> _RECORDS SUPPLIED_
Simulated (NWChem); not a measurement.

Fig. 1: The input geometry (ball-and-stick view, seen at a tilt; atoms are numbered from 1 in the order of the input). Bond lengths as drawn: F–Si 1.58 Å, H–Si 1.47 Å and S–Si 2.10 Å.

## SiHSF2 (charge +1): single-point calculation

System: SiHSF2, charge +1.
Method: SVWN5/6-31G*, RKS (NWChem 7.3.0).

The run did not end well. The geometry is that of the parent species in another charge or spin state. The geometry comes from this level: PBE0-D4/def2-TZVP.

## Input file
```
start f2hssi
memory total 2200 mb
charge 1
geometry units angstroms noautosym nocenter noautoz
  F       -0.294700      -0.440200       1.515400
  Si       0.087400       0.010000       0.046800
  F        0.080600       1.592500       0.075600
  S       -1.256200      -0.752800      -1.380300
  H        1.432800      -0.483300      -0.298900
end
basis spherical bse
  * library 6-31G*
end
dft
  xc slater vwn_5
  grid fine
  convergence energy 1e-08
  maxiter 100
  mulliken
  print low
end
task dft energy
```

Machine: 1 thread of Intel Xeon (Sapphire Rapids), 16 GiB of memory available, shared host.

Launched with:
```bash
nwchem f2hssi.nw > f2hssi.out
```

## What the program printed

> _ASSIGNED TASK_
Would you output the entire listing exactly as written?

> _WORKED SOLUTION_
Simulated (NWChem); not a measurement.

Fig. 1: The input geometry (ball-and-stick view, seen at a tilt; atoms are numbered from 1 in the order of the input). Bond lengths as drawn: F–Si 1.58 Å, H–Si 1.47 Å and S–Si 2.10 Å.

## SiHSF2 (charge +1): single-point calculation

System: SiHSF2, charge +1.
Method: SVWN5/6-31G*, RKS (NWChem 7.3.0).

The run did not end well. The geometry is that of the parent species in another charge or spin state. The geometry comes from this level: PBE0-D4/def2-TZVP.

## Input file
```
start f2hssi
memory total 2200 mb
charge 1
geometry units angstroms noautosym nocenter noautoz
  F       -0.294700      -0.440200       1.515400
  Si       0.087400       0.010000       0.046800
  F        0.080600       1.592500       0.075600
  S       -1.256200      -0.752800      -1.380300
  H        1.432800      -0.483300      -0.298900
end
basis spherical bse
  * library 6-31G*
end
dft
  xc slater vwn_5
  grid fine
  convergence energy 1e-08
  maxiter 100
  mulliken
  print low
end
task dft energy
```

Machine: 1 thread of Intel Xeon (Sapphire Rapids), 16 GiB of memory available, shared host.

Launched with:
```bash
nwchem f2hssi.nw > f2hssi.out
```

## What the program printed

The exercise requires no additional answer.